▶ **Work item**
The whole listing below is to be returned without alteration.

────────────────────

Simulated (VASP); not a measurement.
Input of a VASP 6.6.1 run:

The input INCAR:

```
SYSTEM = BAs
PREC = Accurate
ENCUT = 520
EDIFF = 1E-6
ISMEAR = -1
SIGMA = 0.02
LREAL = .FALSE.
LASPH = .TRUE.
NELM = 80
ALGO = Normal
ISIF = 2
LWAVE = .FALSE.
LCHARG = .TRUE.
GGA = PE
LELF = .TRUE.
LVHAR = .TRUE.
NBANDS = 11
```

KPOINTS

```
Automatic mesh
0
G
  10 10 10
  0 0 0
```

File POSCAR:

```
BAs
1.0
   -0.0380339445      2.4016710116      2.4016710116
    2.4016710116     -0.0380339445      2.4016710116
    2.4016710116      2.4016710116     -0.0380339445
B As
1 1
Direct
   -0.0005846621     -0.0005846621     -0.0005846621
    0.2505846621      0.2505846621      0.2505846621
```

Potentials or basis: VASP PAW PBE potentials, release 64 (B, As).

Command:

────────────────────

▶ **Response**
Simulated (VASP); not a measurement.
Input of a VASP 6.6.1 run:

The input INCAR:

```
SYSTEM = BAs
PREC = Accurate
ENCUT = 520
EDIFF = 1E-6
ISMEAR = -1
SIGMA = 0.02
LREAL = .FALSE.
LASPH = .TRUE.
NELM = 80
ALGO = Normal
ISIF = 2
LWAVE = .FALSE.
LCHARG = .TRUE.
GGA = PE
LELF = .TRUE.
LVHAR = .TRUE.
NBANDS = 11
```

KPOINTS

```
Automatic mesh
0
G
  10 10 10
  0 0 0
```

File POSCAR:

```
BAs
1.0
   -0.0380339445      2.4016710116      2.4016710116
    2.4016710116     -0.0380339445      2.4016710116
    2.4016710116      2.4016710116     -0.0380339445
B As
1 1
Direct
   -0.0005846621     -0.0005846621     -0.0005846621
    0.2505846621      0.2505846621      0.2505846621
```

Potentials or basis: VASP PAW PBE potentials, release 64 (B, As).

Command:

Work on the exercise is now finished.